TASK ITEM: Each line of the material, from the first through the one containing "[Logs are printed", is to be written out exactly.

DATA TO EXAMINE:
# # # # #
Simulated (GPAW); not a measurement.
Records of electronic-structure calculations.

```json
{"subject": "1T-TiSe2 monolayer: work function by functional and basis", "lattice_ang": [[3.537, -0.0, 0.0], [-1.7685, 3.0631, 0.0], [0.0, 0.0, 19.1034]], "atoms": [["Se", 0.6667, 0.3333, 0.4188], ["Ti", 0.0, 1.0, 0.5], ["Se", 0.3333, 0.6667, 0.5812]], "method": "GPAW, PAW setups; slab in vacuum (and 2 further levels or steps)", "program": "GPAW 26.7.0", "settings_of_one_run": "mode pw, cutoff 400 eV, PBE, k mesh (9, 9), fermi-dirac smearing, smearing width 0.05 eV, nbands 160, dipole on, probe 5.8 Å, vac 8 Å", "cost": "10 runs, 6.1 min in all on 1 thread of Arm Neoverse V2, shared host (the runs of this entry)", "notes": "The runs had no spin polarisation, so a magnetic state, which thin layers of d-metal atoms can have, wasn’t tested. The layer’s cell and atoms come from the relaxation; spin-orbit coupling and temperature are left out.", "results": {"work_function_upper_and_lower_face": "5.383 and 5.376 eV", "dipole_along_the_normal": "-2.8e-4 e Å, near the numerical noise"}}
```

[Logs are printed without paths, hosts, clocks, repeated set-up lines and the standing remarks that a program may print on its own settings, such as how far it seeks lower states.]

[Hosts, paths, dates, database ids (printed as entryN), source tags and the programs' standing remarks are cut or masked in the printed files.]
# # # # #

EXERCISE SOLUTION:
Simulated (GPAW); not a measurement.
Records of electronic-structure calculations.

```json
{"subject": "1T-TiSe2 monolayer: work function by functional and basis", "lattice_ang": [[3.537, -0.0, 0.0], [-1.7685, 3.0631, 0.0], [0.0, 0.0, 19.1034]], "atoms": [["Se", 0.6667, 0.3333, 0.4188], ["Ti", 0.0, 1.0, 0.5], ["Se", 0.3333, 0.6667, 0.5812]], "method": "GPAW, PAW setups; slab in vacuum (and 2 further levels or steps)", "program": "GPAW 26.7.0", "settings_of_one_run": "mode pw, cutoff 400 eV, PBE, k mesh (9, 9), fermi-dirac smearing, smearing width 0.05 eV, nbands 160, dipole on, probe 5.8 Å, vac 8 Å", "cost": "10 runs, 6.1 min in all on 1 thread of Arm Neoverse V2, shared host (the runs of this entry)", "notes": "The runs had no spin polarisation, so a magnetic state, which thin layers of d-metal atoms can have, wasn’t tested. The layer’s cell and atoms come from the relaxation; spin-orbit coupling and temperature are left out.", "results": {"work_function_upper_and_lower_face": "5.383 and 5.376 eV", "dipole_along_the_normal": "-2.8e-4 e Å, near the numerical noise"}}
```

[Logs are printed without paths, hosts, clocks, repeated set-up lines and the standing remarks that a program may print on its own settings, such as how far it seeks lower states.]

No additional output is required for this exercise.